* _Work order_
To complete the exercise, write out all the data exactly.

----------

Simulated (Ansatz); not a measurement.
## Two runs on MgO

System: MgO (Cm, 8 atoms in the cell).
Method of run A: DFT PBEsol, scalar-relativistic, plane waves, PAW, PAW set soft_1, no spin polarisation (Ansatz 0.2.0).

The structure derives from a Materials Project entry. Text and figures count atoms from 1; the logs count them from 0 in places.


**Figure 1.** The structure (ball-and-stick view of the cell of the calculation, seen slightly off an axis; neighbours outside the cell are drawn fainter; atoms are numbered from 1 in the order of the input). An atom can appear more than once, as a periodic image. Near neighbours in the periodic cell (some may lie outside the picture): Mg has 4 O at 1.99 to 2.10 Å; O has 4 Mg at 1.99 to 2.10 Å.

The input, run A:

----------

* _Solution_
Simulated (Ansatz); not a measurement.
## Two runs on MgO

System: MgO (Cm, 8 atoms in the cell).
Method of run A: DFT PBEsol, scalar-relativistic, plane waves, PAW, PAW set soft_1, no spin polarisation (Ansatz 0.2.0).

The structure derives from a Materials Project entry. Text and figures count atoms from 1; the logs count them from 0 in places.


**Figure 1.** The structure (ball-and-stick view of the cell of the calculation, seen slightly off an axis; neighbours outside the cell are drawn fainter; atoms are numbered from 1 in the order of the input). An atom can appear more than once, as a periodic image. Near neighbours in the periodic cell (some may lie outside the picture): Mg has 4 O at 1.99 to 2.10 Å; O has 4 Mg at 1.99 to 2.10 Å.

The input, run A:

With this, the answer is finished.